┌──

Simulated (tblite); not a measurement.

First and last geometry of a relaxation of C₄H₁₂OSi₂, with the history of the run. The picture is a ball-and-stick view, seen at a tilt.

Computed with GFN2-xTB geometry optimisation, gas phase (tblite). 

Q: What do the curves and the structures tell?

└──

• Brief: Word for word, write out all of the entries.

• Expected answer:
Simulated (tblite); not a measurement.

First and last geometry of a relaxation of C₄H₁₂OSi₂, with the history of the run. The picture is a ball-and-stick view, seen at a tilt.

Computed with GFN2-xTB geometry optimisation, gas phase (tblite). 

Q: What do the curves and the structures tell?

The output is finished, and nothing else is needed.